Here are the records. Write out exactly the lines between the one holding "Notebook, run cell" and the one holding "TypeError: Calculation.run() got", inclusive.

==*==
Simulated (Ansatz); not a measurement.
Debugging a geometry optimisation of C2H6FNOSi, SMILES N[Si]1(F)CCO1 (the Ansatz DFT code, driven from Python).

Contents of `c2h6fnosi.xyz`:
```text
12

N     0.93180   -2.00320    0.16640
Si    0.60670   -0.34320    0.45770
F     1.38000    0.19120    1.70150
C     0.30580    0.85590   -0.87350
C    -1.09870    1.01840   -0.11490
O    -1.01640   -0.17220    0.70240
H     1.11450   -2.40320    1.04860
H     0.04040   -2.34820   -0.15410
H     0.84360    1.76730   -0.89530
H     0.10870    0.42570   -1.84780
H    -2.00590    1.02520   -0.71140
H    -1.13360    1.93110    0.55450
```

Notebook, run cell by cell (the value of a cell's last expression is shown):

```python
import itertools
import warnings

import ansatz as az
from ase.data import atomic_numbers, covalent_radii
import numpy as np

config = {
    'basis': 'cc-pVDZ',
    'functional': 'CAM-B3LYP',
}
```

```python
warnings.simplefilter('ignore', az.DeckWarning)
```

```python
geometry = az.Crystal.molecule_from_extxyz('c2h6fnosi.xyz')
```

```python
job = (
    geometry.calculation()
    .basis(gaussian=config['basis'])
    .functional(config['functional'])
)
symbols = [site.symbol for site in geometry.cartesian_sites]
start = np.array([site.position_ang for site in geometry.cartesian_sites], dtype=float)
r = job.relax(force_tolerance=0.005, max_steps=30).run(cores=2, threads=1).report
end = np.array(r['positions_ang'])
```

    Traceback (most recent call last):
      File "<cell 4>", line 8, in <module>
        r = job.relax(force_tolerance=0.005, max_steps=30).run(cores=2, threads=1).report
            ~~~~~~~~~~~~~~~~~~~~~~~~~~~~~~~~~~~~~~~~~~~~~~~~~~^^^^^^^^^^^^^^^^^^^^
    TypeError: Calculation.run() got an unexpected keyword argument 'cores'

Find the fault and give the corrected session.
==*==

### Exercise result:
Notebook, run cell by cell (the value of a cell's last expression is shown):

```python
import itertools
import warnings

import ansatz as az
from ase.data import atomic_numbers, covalent_radii
import numpy as np

config = {
    'basis': 'cc-pVDZ',
    'functional': 'CAM-B3LYP',
}
```

```python
warnings.simplefilter('ignore', az.DeckWarning)
```

```python
geometry = az.Crystal.molecule_from_extxyz('c2h6fnosi.xyz')
```

```python
job = (
    geometry.calculation()
    .basis(gaussian=config['basis'])
    .functional(config['functional'])
)
symbols = [site.symbol for site in geometry.cartesian_sites]
start = np.array([site.position_ang for site in geometry.cartesian_sites], dtype=float)
r = job.relax(force_tolerance=0.005, max_steps=30).run(cores=2, threads=1).report
end = np.array(r['positions_ang'])
```

    Traceback (most recent call last):
      File "<cell 4>", line 8, in <module>
        r = job.relax(force_tolerance=0.005, max_steps=30).run(cores=2, threads=1).report
            ~~~~~~~~~~~~~~~~~~~~~~~~~~~~~~~~~~~~~~~~~~~~~~~~~~^^^^^^^^^^^^^^^^^^^^
    TypeError: Calculation.run() got an unexpected keyword argument 'cores'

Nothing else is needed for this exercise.